*THE DATA:*
·····
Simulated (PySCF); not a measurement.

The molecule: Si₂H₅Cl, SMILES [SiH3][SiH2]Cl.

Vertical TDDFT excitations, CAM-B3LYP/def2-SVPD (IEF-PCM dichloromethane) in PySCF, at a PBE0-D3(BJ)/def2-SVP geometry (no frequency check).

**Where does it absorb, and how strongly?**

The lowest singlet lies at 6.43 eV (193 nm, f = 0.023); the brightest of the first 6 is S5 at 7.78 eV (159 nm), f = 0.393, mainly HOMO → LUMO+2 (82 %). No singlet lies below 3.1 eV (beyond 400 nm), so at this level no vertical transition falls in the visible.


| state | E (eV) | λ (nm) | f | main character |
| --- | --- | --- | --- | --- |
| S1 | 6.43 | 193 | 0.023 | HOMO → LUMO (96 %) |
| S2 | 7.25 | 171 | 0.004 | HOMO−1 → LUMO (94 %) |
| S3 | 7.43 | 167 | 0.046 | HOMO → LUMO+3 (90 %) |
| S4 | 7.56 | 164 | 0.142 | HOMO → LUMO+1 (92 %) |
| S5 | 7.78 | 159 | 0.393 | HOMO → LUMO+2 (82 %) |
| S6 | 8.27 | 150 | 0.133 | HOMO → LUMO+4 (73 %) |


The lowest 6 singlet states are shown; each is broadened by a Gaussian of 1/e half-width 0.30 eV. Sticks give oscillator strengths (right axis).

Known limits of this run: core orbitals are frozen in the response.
·····

*TASK ITEM:*
Looking at the data above, return every line from the one with "main character |" down to the one with "The lowest 6", exactly and inclusively.

*RESPONSE AREA:*
| state | E (eV) | λ (nm) | f | main character |
| --- | --- | --- | --- | --- |
| S1 | 6.43 | 193 | 0.023 | HOMO → LUMO (96 %) |
| S2 | 7.25 | 171 | 0.004 | HOMO−1 → LUMO (94 %) |
| S3 | 7.43 | 167 | 0.046 | HOMO → LUMO+3 (90 %) |
| S4 | 7.56 | 164 | 0.142 | HOMO → LUMO+1 (92 %) |
| S5 | 7.78 | 159 | 0.393 | HOMO → LUMO+2 (82 %) |
| S6 | 8.27 | 150 | 0.133 | HOMO → LUMO+4 (73 %) |


The lowest 6 singlet states are shown; each is broadened by a Gaussian of 1/e half-width 0.30 eV. Sticks give oscillator strengths (right axis).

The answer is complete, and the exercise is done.